◆ ◆ ◆ ◆

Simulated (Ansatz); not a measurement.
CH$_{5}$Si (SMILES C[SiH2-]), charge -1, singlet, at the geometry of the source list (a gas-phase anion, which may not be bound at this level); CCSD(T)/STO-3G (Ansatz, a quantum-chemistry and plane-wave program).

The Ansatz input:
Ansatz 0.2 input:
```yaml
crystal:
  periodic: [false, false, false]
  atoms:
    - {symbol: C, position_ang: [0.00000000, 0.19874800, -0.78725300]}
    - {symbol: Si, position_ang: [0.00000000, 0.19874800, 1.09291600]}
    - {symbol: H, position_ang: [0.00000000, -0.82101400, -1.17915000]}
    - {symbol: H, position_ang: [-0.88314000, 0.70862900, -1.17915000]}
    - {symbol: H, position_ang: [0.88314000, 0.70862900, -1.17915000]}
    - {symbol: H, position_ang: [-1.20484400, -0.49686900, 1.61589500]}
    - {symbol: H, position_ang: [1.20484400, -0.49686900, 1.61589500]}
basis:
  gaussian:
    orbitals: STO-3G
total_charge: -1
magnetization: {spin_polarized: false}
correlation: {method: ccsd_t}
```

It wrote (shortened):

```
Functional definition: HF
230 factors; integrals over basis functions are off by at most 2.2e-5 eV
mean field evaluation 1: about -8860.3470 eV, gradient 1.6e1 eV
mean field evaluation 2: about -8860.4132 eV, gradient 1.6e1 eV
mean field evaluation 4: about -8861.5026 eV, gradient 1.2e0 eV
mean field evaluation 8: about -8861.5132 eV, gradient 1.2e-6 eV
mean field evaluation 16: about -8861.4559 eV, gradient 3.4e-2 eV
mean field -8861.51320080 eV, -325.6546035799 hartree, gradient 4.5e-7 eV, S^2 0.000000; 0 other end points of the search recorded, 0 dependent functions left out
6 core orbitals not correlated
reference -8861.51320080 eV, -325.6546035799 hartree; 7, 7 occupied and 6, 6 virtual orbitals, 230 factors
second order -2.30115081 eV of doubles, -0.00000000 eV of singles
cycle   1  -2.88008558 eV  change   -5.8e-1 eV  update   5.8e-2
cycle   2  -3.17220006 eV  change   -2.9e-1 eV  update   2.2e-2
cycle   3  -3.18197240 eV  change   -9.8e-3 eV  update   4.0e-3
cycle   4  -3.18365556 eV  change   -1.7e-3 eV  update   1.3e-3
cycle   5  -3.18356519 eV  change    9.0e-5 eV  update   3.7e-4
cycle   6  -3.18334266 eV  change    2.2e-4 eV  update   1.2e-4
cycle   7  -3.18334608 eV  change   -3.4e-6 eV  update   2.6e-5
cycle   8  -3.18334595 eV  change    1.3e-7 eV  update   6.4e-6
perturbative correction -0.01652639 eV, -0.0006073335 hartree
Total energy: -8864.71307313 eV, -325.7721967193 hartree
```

◆ ◆ ◆ ◆

Restate the data word for word. Begin at its first line, end at the line that contains "and plane-wave program).", and include both.

Simulated (Ansatz); not a measurement.
CH$_{5}$Si (SMILES C[SiH2-]), charge -1, singlet, at the geometry of the source list (a gas-phase anion, which may not be bound at this level); CCSD(T)/STO-3G (Ansatz, a quantum-chemistry and plane-wave program).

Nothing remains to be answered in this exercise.